Each entry must be copied exactly, without omission.

*** Opening of Recorded information ***

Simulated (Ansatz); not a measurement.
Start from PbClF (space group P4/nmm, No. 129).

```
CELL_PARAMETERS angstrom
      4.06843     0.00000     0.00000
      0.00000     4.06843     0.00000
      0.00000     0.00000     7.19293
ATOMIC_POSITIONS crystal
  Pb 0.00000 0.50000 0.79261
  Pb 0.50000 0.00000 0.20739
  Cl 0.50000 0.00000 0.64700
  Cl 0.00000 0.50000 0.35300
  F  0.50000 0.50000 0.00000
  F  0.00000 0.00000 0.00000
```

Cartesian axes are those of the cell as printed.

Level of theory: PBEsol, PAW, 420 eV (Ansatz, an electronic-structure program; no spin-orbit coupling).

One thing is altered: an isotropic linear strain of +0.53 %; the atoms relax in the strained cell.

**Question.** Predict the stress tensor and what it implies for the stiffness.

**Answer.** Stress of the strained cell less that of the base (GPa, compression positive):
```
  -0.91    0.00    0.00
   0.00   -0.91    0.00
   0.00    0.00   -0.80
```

*** Close of Recorded information ***

| Reply |
Simulated (Ansatz); not a measurement.
Start from PbClF (space group P4/nmm, No. 129).

```
CELL_PARAMETERS angstrom
      4.06843     0.00000     0.00000
      0.00000     4.06843     0.00000
      0.00000     0.00000     7.19293
ATOMIC_POSITIONS crystal
  Pb 0.00000 0.50000 0.79261
  Pb 0.50000 0.00000 0.20739
  Cl 0.50000 0.00000 0.64700
  Cl 0.00000 0.50000 0.35300
  F  0.50000 0.50000 0.00000
  F  0.00000 0.00000 0.00000
```

Cartesian axes are those of the cell as printed.

Level of theory: PBEsol, PAW, 420 eV (Ansatz, an electronic-structure program; no spin-orbit coupling).

One thing is altered: an isotropic linear strain of +0.53 %; the atoms relax in the strained cell.

**Question.** Predict the stress tensor and what it implies for the stiffness.

**Answer.** Stress of the strained cell less that of the base (GPa, compression positive):
```
  -0.91    0.00    0.00
   0.00   -0.91    0.00
   0.00    0.00   -0.80
```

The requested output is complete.